(Record set)

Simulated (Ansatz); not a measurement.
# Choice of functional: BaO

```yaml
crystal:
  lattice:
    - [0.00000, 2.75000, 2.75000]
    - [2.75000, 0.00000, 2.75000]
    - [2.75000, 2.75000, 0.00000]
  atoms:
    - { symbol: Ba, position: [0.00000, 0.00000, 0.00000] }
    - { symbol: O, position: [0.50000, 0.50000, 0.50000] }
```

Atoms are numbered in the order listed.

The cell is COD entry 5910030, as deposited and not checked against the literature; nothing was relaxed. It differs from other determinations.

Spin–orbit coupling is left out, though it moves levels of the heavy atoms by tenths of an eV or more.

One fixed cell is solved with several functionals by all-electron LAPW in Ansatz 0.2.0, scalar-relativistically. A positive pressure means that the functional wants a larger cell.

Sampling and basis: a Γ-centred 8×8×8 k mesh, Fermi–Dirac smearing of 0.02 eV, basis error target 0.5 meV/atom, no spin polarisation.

(End Record set)

▶ _Brief_: Among the records above, a stretch begins at the line containing "The cell is" and ends at the line containing "One fixed cell". Restate that stretch word for word, and nothing else.

▶ _Exercise output_:
The cell is COD entry 5910030, as deposited and not checked against the literature; nothing was relaxed. It differs from other determinations.

Spin–orbit coupling is left out, though it moves levels of the heavy atoms by tenths of an eV or more.

One fixed cell is solved with several functionals by all-electron LAPW in Ansatz 0.2.0, scalar-relativistically. A positive pressure means that the functional wants a larger cell.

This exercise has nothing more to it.